Given records:
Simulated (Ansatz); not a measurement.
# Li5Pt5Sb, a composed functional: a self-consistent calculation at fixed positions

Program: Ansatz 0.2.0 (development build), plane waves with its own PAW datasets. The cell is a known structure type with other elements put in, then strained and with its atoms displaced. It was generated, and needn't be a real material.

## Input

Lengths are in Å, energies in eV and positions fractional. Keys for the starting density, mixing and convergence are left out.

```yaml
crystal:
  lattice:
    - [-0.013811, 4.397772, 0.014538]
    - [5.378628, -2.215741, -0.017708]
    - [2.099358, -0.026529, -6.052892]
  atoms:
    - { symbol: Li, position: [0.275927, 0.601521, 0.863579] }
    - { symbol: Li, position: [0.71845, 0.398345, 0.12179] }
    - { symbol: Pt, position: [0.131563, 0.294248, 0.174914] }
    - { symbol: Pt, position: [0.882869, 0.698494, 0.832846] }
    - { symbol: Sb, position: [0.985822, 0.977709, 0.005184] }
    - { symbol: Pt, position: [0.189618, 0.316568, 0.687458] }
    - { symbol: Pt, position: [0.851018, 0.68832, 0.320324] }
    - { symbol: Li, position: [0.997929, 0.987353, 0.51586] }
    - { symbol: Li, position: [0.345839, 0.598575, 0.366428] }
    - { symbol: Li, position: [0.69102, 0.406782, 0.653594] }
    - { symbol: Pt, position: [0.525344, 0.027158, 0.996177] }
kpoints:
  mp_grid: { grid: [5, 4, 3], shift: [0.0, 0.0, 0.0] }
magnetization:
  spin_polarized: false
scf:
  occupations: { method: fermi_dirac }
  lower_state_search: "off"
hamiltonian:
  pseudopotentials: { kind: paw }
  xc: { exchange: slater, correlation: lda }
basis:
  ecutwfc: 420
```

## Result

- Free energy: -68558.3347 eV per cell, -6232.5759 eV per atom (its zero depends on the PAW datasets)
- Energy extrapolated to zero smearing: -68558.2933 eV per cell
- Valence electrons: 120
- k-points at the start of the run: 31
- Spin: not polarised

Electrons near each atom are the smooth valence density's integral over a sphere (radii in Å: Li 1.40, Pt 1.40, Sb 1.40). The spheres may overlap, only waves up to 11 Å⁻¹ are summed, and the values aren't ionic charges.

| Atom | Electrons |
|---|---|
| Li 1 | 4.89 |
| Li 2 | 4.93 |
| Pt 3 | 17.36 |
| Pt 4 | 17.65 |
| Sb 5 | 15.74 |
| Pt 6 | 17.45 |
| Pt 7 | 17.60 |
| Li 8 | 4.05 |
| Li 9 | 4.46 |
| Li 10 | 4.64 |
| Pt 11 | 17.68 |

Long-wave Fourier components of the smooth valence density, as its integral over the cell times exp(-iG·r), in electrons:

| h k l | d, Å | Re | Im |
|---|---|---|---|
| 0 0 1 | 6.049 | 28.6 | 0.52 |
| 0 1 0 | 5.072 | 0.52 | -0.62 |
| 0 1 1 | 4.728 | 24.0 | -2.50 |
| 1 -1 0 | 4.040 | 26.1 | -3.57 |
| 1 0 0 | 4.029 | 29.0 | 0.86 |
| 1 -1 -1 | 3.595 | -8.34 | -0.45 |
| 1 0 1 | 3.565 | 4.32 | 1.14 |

Work order: Set every line down again exactly. Begin with the first line of the entries and finish with the line containing "# Li5Pt5Sb, a".

Answer box:
Simulated (Ansatz); not a measurement.
# Li5Pt5Sb, a composed functional: a self-consistent calculation at fixed positions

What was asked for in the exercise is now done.